Task item: The reply to the records below should contain exactly the lines from the line with "Result: The cell" through the line with "Task: As a gate", and nothing besides.

BEGIN
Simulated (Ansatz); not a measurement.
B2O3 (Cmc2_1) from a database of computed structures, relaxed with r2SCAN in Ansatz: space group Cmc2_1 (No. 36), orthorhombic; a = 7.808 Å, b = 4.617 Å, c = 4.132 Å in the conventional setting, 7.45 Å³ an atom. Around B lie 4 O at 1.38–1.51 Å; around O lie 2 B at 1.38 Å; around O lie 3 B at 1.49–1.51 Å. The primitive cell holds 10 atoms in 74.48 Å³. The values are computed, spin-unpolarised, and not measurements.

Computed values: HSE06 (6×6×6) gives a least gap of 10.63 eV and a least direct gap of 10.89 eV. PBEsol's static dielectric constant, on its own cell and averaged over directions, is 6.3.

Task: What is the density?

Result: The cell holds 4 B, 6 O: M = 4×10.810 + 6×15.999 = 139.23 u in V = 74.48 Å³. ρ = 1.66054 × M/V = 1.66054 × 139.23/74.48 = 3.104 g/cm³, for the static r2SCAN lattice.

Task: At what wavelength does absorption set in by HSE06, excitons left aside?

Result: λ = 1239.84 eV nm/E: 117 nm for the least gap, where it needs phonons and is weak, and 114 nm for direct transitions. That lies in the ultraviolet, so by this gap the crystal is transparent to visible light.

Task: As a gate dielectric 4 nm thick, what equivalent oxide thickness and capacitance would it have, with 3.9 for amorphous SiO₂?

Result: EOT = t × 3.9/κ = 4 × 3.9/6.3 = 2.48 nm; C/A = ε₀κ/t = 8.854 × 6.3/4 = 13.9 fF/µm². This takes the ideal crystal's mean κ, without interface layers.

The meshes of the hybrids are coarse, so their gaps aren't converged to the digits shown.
END

Task solution:
Result: The cell holds 4 B, 6 O: M = 4×10.810 + 6×15.999 = 139.23 u in V = 74.48 Å³. ρ = 1.66054 × M/V = 1.66054 × 139.23/74.48 = 3.104 g/cm³, for the static r2SCAN lattice.

Task: At what wavelength does absorption set in by HSE06, excitons left aside?

Result: λ = 1239.84 eV nm/E: 117 nm for the least gap, where it needs phonons and is weak, and 114 nm for direct transitions. That lies in the ultraviolet, so by this gap the crystal is transparent to visible light.

Task: As a gate dielectric 4 nm thick, what equivalent oxide thickness and capacitance would it have, with 3.9 for amorphous SiO₂?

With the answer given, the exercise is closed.